> [REQUIRED ACTION] Please reproduce exactly the lines that begin the listing below, up to and including the line where "Solution. (a) isotropic" occurs.

> [ENTRIES SHOWN]
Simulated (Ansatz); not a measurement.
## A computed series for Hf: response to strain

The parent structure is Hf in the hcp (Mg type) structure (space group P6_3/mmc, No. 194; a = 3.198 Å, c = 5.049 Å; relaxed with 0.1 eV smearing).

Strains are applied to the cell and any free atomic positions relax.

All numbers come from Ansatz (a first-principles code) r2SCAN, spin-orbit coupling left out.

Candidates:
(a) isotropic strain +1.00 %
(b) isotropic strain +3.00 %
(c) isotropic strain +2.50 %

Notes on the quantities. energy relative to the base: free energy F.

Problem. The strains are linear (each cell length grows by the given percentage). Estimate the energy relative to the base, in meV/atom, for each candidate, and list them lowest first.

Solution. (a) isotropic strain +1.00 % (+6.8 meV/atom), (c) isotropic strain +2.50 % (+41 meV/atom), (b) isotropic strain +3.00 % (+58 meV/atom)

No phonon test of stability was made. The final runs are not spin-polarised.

> [YOUR SOLUTION]
Simulated (Ansatz); not a measurement.
## A computed series for Hf: response to strain

The parent structure is Hf in the hcp (Mg type) structure (space group P6_3/mmc, No. 194; a = 3.198 Å, c = 5.049 Å; relaxed with 0.1 eV smearing).

Strains are applied to the cell and any free atomic positions relax.

All numbers come from Ansatz (a first-principles code) r2SCAN, spin-orbit coupling left out.

Candidates:
(a) isotropic strain +1.00 %
(b) isotropic strain +3.00 %
(c) isotropic strain +2.50 %

Notes on the quantities. energy relative to the base: free energy F.

Problem. The strains are linear (each cell length grows by the given percentage). Estimate the energy relative to the base, in meV/atom, for each candidate, and list them lowest first.

Solution. (a) isotropic strain +1.00 % (+6.8 meV/atom), (c) isotropic strain +2.50 % (+41 meV/atom), (b) isotropic strain +3.00 % (+58 meV/atom)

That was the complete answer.